((

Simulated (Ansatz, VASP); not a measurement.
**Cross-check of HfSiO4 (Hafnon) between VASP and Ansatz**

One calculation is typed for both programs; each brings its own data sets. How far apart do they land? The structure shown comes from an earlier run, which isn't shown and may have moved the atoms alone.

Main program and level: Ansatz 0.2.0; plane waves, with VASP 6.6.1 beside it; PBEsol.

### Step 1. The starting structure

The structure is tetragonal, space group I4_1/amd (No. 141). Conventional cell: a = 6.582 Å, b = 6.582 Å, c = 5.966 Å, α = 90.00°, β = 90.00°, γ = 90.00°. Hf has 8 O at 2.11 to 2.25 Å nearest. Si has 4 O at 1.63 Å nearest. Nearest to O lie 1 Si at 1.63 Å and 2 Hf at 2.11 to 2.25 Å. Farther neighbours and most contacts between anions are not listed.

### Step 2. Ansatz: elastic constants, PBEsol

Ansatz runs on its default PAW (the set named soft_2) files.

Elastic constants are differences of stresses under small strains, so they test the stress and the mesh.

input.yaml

))

_Work task_.
Beginning at the opening line of the data, transcribe each line exactly until you reach the line with "### Step 1. The starting structure", which you also include, and go no further.

_Response box_.
Simulated (Ansatz, VASP); not a measurement.
**Cross-check of HfSiO4 (Hafnon) between VASP and Ansatz**

One calculation is typed for both programs; each brings its own data sets. How far apart do they land? The structure shown comes from an earlier run, which isn't shown and may have moved the atoms alone.

Main program and level: Ansatz 0.2.0; plane waves, with VASP 6.6.1 beside it; PBEsol.

### Step 1. The starting structure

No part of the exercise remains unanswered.